Below are the records; restate word for word the lines from the first through the one containing "All numbers are", and only those.

Information supplied Start Marker
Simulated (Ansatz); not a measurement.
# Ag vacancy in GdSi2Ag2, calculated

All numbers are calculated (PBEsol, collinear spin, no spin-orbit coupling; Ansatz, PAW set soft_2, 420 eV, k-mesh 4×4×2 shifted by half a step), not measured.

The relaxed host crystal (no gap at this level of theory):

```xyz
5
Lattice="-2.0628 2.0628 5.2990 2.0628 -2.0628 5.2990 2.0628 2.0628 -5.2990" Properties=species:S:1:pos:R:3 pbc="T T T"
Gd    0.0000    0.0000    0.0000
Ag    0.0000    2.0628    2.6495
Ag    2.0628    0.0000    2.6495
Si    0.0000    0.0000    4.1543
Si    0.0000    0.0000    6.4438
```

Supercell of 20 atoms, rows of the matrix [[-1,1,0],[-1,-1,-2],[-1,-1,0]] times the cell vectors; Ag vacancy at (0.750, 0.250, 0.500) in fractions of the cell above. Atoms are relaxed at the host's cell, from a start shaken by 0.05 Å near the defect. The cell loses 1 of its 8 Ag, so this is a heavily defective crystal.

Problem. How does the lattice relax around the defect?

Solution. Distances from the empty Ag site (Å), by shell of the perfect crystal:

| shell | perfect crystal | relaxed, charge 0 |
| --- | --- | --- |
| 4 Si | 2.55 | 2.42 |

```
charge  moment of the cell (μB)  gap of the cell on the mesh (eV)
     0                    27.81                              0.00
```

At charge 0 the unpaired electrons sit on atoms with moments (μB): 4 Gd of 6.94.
Information supplied End Marker

Task result →
Simulated (Ansatz); not a measurement.
# Ag vacancy in GdSi2Ag2, calculated

All numbers are calculated (PBEsol, collinear spin, no spin-orbit coupling; Ansatz, PAW set soft_2, 420 eV, k-mesh 4×4×2 shifted by half a step), not measured.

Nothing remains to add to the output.